Given entries:
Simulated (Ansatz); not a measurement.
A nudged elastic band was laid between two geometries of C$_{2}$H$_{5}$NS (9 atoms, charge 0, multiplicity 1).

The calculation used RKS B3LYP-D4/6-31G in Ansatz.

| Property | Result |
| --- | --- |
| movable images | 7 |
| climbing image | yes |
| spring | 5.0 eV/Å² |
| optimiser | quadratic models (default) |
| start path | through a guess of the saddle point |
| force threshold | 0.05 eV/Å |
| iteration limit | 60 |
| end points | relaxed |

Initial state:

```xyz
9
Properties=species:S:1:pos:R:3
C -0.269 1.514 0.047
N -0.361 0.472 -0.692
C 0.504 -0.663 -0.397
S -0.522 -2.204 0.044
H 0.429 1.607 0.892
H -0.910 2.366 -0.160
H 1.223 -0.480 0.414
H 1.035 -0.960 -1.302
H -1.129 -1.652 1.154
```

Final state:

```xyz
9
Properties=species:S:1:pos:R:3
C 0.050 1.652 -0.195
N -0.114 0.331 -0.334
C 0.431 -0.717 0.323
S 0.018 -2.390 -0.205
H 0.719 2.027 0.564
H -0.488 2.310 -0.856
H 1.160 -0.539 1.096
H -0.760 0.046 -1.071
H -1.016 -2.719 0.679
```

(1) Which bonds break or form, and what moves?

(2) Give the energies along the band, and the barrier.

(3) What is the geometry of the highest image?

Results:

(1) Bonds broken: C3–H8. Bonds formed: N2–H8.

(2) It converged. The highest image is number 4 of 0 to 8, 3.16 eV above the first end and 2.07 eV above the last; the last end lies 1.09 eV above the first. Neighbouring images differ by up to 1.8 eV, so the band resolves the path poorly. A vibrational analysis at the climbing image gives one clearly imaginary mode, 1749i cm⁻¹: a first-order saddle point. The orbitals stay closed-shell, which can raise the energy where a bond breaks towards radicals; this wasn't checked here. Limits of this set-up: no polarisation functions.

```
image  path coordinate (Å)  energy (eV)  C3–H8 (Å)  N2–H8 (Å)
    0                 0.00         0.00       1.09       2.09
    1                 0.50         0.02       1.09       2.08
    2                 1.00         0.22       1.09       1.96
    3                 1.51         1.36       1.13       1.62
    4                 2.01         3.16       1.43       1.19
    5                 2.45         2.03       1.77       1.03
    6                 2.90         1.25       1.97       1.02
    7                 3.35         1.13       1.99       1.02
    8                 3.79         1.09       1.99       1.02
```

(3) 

Work order: Beginning at the line with "(1) Which bonds" and ending at the line with "(1) Bonds broken: C3–H8. Bonds formed: N2–H8.", reproduce each line of the data above exactly, and add no other lines.

Expected answer:
(1) Which bonds break or form, and what moves?

(2) Give the energies along the band, and the barrier.

(3) What is the geometry of the highest image?

Results:

(1) Bonds broken: C3–H8. Bonds formed: N2–H8.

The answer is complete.